■ **Assignment**
Each entry below should be retyped exactly, with nothing omitted.

■ **Information supplied**
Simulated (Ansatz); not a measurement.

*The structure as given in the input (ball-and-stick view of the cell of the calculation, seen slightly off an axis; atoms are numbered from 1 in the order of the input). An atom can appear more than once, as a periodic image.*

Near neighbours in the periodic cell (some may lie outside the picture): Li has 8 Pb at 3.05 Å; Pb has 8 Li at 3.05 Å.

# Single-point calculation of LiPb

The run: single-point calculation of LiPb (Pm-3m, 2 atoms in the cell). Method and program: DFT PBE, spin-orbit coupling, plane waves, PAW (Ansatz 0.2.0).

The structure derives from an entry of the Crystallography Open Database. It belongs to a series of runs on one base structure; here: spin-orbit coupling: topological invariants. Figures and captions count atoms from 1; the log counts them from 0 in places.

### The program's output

■ **Response**
Simulated (Ansatz); not a measurement.

*The structure as given in the input (ball-and-stick view of the cell of the calculation, seen slightly off an axis; atoms are numbered from 1 in the order of the input). An atom can appear more than once, as a periodic image.*

Near neighbours in the periodic cell (some may lie outside the picture): Li has 8 Pb at 3.05 Å; Pb has 8 Li at 3.05 Å.

# Single-point calculation of LiPb

The run: single-point calculation of LiPb (Pm-3m, 2 atoms in the cell). Method and program: DFT PBE, spin-orbit coupling, plane waves, PAW (Ansatz 0.2.0).

The structure derives from an entry of the Crystallography Open Database. It belongs to a series of runs on one base structure; here: spin-orbit coupling: topological invariants. Figures and captions count atoms from 1; the log counts them from 0 in places.

### The program's output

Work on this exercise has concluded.